BEGIN THE DATA
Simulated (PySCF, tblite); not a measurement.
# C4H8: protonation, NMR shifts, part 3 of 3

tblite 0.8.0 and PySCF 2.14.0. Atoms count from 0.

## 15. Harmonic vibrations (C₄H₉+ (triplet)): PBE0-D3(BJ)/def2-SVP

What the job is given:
END THE DATA

• _REQUIREMENT_
Output the lines above verbatim and in full.

• _YOUR SOLUTION_
Simulated (PySCF, tblite); not a measurement.
# C4H8: protonation, NMR shifts, part 3 of 3

tblite 0.8.0 and PySCF 2.14.0. Atoms count from 0.

## 15. Harmonic vibrations (C₄H₉+ (triplet)): PBE0-D3(BJ)/def2-SVP

What the job is given:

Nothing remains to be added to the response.